▸ **Exercise**: After locating the line that contains "Before any relaxation, the" in the data below, set down exactly that line and each one after it through the line that contains "The start is only", and nothing more.

▸ **Provided material**:
>>>
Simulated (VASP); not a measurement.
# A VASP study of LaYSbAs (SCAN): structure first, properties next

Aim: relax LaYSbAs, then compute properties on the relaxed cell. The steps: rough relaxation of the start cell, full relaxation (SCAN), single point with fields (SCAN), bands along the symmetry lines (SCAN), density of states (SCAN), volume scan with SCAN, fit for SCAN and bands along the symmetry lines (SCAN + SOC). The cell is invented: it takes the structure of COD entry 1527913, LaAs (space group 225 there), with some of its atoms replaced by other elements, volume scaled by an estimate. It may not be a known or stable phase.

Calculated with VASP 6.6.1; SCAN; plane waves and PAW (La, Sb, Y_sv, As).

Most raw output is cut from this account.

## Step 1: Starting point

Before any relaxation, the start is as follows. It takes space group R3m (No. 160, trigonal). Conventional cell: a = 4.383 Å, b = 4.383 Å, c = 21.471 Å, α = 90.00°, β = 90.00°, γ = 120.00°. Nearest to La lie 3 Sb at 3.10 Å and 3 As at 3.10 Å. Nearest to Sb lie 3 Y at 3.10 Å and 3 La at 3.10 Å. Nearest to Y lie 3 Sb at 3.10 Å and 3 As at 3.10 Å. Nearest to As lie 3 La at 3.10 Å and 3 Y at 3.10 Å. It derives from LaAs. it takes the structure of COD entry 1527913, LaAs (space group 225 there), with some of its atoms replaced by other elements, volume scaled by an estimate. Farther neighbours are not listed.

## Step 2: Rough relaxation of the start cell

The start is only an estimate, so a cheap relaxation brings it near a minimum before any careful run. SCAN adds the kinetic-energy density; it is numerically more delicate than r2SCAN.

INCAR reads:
<<<

▸ **Answer section**:
Before any relaxation, the start is as follows. It takes space group R3m (No. 160, trigonal). Conventional cell: a = 4.383 Å, b = 4.383 Å, c = 21.471 Å, α = 90.00°, β = 90.00°, γ = 120.00°. Nearest to La lie 3 Sb at 3.10 Å and 3 As at 3.10 Å. Nearest to Sb lie 3 Y at 3.10 Å and 3 La at 3.10 Å. Nearest to Y lie 3 Sb at 3.10 Å and 3 As at 3.10 Å. Nearest to As lie 3 La at 3.10 Å and 3 Y at 3.10 Å. It derives from LaAs. it takes the structure of COD entry 1527913, LaAs (space group 225 there), with some of its atoms replaced by other elements, volume scaled by an estimate. Farther neighbours are not listed.

## Step 2: Rough relaxation of the start cell

The start is only an estimate, so a cheap relaxation brings it near a minimum before any careful run. SCAN adds the kinetic-energy density; it is numerically more delicate than r2SCAN.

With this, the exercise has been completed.